Requirement:
In the entries that follow, the line with "CsK was placed" opens the range and the line with "Cell and atoms" closes it; repeat that range exactly, both lines included.

Information supplied:
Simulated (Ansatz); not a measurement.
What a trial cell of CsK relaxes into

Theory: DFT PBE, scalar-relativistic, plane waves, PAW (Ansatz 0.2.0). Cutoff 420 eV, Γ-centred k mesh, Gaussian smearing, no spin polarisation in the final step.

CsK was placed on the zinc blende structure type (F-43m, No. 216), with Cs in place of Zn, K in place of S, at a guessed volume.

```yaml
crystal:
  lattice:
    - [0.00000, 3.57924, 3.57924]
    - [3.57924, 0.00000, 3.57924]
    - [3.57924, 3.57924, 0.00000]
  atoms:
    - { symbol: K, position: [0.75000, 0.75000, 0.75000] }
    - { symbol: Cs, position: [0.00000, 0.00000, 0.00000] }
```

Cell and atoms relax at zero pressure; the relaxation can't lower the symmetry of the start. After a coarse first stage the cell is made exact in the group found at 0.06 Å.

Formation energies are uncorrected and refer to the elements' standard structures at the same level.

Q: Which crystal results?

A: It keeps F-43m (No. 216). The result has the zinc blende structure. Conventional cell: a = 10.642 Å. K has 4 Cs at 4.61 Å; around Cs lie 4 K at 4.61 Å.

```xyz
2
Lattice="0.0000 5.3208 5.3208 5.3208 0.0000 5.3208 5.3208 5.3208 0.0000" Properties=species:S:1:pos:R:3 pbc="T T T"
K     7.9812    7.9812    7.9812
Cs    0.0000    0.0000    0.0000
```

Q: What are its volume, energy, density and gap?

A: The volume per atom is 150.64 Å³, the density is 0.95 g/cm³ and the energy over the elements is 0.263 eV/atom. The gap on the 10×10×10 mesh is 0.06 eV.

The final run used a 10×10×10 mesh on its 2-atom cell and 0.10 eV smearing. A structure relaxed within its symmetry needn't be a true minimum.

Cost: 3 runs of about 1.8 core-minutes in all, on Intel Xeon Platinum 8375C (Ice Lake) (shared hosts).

Worked solution:
CsK was placed on the zinc blende structure type (F-43m, No. 216), with Cs in place of Zn, K in place of S, at a guessed volume.

```yaml
crystal:
  lattice:
    - [0.00000, 3.57924, 3.57924]
    - [3.57924, 0.00000, 3.57924]
    - [3.57924, 3.57924, 0.00000]
  atoms:
    - { symbol: K, position: [0.75000, 0.75000, 0.75000] }
    - { symbol: Cs, position: [0.00000, 0.00000, 0.00000] }
```

Cell and atoms relax at zero pressure; the relaxation can't lower the symmetry of the start. After a coarse first stage the cell is made exact in the group found at 0.06 Å.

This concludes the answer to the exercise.